- _Work item_
Taking the entries below from the top, restate each line exactly and end with the line containing "Computed with Ansatz".

- _Extracted entries_
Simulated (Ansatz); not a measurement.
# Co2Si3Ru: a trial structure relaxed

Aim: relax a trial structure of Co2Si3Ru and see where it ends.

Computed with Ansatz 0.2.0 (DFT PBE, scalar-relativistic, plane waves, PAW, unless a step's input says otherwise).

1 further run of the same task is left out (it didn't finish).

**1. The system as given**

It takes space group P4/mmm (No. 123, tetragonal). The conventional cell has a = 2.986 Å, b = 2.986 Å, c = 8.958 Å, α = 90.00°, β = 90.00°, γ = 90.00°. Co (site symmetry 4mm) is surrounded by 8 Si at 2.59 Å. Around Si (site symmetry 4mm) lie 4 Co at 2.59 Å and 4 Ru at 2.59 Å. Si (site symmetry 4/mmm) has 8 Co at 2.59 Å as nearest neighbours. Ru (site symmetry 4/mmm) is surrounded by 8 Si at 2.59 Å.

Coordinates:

- _Written reply_
Simulated (Ansatz); not a measurement.
# Co2Si3Ru: a trial structure relaxed

Aim: relax a trial structure of Co2Si3Ru and see where it ends.

Computed with Ansatz 0.2.0 (DFT PBE, scalar-relativistic, plane waves, PAW, unless a step's input says otherwise).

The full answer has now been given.